> WORK ORDER
Copy down all of the data underneath, exactly as shown.

> RECORDS SHOWN
++++++

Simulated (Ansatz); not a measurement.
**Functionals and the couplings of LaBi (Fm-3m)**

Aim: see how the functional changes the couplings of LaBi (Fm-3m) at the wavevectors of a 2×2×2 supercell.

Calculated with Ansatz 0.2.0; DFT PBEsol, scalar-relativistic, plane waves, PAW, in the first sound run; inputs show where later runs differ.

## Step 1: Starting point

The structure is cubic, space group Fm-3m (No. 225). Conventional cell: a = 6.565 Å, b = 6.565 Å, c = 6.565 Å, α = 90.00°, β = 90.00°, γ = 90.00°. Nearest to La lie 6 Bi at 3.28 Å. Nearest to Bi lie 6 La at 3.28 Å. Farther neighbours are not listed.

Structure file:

++++++

> WRITTEN RESPONSE
Simulated (Ansatz); not a measurement.
**Functionals and the couplings of LaBi (Fm-3m)**

Aim: see how the functional changes the couplings of LaBi (Fm-3m) at the wavevectors of a 2×2×2 supercell.

Calculated with Ansatz 0.2.0; DFT PBEsol, scalar-relativistic, plane waves, PAW, in the first sound run; inputs show where later runs differ.

## Step 1: Starting point

The structure is cubic, space group Fm-3m (No. 225). Conventional cell: a = 6.565 Å, b = 6.565 Å, c = 6.565 Å, α = 90.00°, β = 90.00°, γ = 90.00°. Nearest to La lie 6 Bi at 3.28 Å. Nearest to Bi lie 6 La at 3.28 Å. Farther neighbours are not listed.

Structure file:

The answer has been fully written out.